**Exercise**
Quote exactly, and only, the lines of the material below from the line with "Nb on the Zr" through the line with "Calculation: PBE, PAW".

**Data for review**
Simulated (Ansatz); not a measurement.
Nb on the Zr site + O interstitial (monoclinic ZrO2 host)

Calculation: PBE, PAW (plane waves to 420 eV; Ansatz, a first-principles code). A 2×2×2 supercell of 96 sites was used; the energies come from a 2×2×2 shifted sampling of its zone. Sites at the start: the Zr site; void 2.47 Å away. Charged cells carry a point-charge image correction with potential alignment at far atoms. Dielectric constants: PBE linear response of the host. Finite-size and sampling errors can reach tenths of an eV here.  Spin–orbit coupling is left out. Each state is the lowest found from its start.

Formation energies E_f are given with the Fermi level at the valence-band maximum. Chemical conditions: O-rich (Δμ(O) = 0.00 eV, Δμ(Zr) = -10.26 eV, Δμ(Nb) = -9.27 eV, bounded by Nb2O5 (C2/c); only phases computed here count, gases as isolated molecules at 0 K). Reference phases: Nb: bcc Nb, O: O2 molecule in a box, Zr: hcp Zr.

**Reply**
Nb on the Zr site + O interstitial (monoclinic ZrO2 host)

Calculation: PBE, PAW (plane waves to 420 eV; Ansatz, a first-principles code). A 2×2×2 supercell of 96 sites was used; the energies come from a 2×2×2 shifted sampling of its zone. Sites at the start: the Zr site; void 2.47 Å away. Charged cells carry a point-charge image correction with potential alignment at far atoms. Dielectric constants: PBE linear response of the host. Finite-size and sampling errors can reach tenths of an eV here.  Spin–orbit coupling is left out. Each state is the lowest found from its start.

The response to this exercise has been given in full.